§ Assignment
Down to the last line, restate the listing below exactly.

#### Information given

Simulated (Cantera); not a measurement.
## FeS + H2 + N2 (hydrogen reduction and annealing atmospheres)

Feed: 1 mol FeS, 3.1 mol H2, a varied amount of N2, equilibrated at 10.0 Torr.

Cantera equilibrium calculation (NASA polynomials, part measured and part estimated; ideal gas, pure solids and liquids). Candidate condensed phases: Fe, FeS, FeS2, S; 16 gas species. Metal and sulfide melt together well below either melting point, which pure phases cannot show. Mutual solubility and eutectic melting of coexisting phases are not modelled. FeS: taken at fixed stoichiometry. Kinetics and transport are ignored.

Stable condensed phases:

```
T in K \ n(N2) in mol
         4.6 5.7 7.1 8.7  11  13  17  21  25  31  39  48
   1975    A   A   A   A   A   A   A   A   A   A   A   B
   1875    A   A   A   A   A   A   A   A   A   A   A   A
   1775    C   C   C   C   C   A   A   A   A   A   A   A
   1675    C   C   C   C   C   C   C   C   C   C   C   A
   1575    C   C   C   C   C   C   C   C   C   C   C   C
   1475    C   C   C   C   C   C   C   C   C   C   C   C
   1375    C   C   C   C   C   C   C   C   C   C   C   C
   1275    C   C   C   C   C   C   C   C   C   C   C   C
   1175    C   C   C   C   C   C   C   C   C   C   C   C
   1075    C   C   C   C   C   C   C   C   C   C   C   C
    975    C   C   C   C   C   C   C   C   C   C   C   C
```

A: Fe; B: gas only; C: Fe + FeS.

########

§ Task result
Simulated (Cantera); not a measurement.
## FeS + H2 + N2 (hydrogen reduction and annealing atmospheres)

Feed: 1 mol FeS, 3.1 mol H2, a varied amount of N2, equilibrated at 10.0 Torr.

Cantera equilibrium calculation (NASA polynomials, part measured and part estimated; ideal gas, pure solids and liquids). Candidate condensed phases: Fe, FeS, FeS2, S; 16 gas species. Metal and sulfide melt together well below either melting point, which pure phases cannot show. Mutual solubility and eutectic melting of coexisting phases are not modelled. FeS: taken at fixed stoichiometry. Kinetics and transport are ignored.

Stable condensed phases:

```
T in K \ n(N2) in mol
         4.6 5.7 7.1 8.7  11  13  17  21  25  31  39  48
   1975    A   A   A   A   A   A   A   A   A   A   A   B
   1875    A   A   A   A   A   A   A   A   A   A   A   A
   1775    C   C   C   C   C   A   A   A   A   A   A   A
   1675    C   C   C   C   C   C   C   C   C   C   C   A
   1575    C   C   C   C   C   C   C   C   C   C   C   C
   1475    C   C   C   C   C   C   C   C   C   C   C   C
   1375    C   C   C   C   C   C   C   C   C   C   C   C
   1275    C   C   C   C   C   C   C   C   C   C   C   C
   1175    C   C   C   C   C   C   C   C   C   C   C   C
   1075    C   C   C   C   C   C   C   C   C   C   C   C
    975    C   C   C   C   C   C   C   C   C   C   C   C
```

A: Fe; B: gas only; C: Fe + FeS.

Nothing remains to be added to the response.